(ASSIGNMENT) From the first line to the last, print the listing exactly.

(DATA SUPPLIED)
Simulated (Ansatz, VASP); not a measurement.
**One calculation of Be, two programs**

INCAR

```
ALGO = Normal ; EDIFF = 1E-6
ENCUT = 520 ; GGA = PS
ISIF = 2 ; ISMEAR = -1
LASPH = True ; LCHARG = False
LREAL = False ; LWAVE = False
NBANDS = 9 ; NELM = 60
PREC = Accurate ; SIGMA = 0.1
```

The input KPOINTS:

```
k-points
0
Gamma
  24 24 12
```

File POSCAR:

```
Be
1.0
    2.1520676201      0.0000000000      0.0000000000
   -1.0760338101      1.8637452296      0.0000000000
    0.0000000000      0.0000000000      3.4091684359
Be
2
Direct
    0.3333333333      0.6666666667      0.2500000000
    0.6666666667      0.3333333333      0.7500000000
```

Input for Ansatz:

(EXERCISE RESPONSE)
Simulated (Ansatz, VASP); not a measurement.
**One calculation of Be, two programs**

INCAR

```
ALGO = Normal ; EDIFF = 1E-6
ENCUT = 520 ; GGA = PS
ISIF = 2 ; ISMEAR = -1
LASPH = True ; LCHARG = False
LREAL = False ; LWAVE = False
NBANDS = 9 ; NELM = 60
PREC = Accurate ; SIGMA = 0.1
```

The input KPOINTS:

```
k-points
0
Gamma
  24 24 12
```

File POSCAR:

```
Be
1.0
    2.1520676201      0.0000000000      0.0000000000
   -1.0760338101      1.8637452296      0.0000000000
    0.0000000000      0.0000000000      3.4091684359
Be
2
Direct
    0.3333333333      0.6666666667      0.2500000000
    0.6666666667      0.3333333333      0.7500000000
```

Input for Ansatz:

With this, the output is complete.